WORK REQUEST
A verbatim transcript of the lines below, starting at the first and ending with the one that holds "The cell is", is what should be produced.

EXTRACTED DATA
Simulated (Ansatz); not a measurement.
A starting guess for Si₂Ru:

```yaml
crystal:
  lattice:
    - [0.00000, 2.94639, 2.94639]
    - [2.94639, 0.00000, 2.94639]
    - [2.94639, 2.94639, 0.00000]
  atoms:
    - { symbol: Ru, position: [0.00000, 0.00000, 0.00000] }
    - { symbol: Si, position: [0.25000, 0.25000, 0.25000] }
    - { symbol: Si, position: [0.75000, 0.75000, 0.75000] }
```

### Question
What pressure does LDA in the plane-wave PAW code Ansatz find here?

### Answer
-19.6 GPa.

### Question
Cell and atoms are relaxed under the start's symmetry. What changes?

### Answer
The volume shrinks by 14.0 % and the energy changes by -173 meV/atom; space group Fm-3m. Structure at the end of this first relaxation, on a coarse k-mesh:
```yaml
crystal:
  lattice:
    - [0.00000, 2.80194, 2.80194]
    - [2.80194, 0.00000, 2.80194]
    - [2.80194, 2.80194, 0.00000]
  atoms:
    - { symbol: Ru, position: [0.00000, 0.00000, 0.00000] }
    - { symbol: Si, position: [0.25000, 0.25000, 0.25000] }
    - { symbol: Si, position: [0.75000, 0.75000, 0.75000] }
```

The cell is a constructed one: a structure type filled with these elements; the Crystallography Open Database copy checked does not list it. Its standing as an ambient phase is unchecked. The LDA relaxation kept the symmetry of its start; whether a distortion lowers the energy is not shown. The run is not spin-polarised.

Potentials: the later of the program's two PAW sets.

TASK OUTPUT
Simulated (Ansatz); not a measurement.
A starting guess for Si₂Ru:

```yaml
crystal:
  lattice:
    - [0.00000, 2.94639, 2.94639]
    - [2.94639, 0.00000, 2.94639]
    - [2.94639, 2.94639, 0.00000]
  atoms:
    - { symbol: Ru, position: [0.00000, 0.00000, 0.00000] }
    - { symbol: Si, position: [0.25000, 0.25000, 0.25000] }
    - { symbol: Si, position: [0.75000, 0.75000, 0.75000] }
```

### Question
What pressure does LDA in the plane-wave PAW code Ansatz find here?

### Answer
-19.6 GPa.

### Question
Cell and atoms are relaxed under the start's symmetry. What changes?

### Answer
The volume shrinks by 14.0 % and the energy changes by -173 meV/atom; space group Fm-3m. Structure at the end of this first relaxation, on a coarse k-mesh:
```yaml
crystal:
  lattice:
    - [0.00000, 2.80194, 2.80194]
    - [2.80194, 0.00000, 2.80194]
    - [2.80194, 2.80194, 0.00000]
  atoms:
    - { symbol: Ru, position: [0.00000, 0.00000, 0.00000] }
    - { symbol: Si, position: [0.25000, 0.25000, 0.25000] }
    - { symbol: Si, position: [0.75000, 0.75000, 0.75000] }
```

The cell is a constructed one: a structure type filled with these elements; the Crystallography Open Database copy checked does not list it. Its standing as an ambient phase is unchecked. The LDA relaxation kept the symmetry of its start; whether a distortion lowers the energy is not shown. The run is not spin-polarised.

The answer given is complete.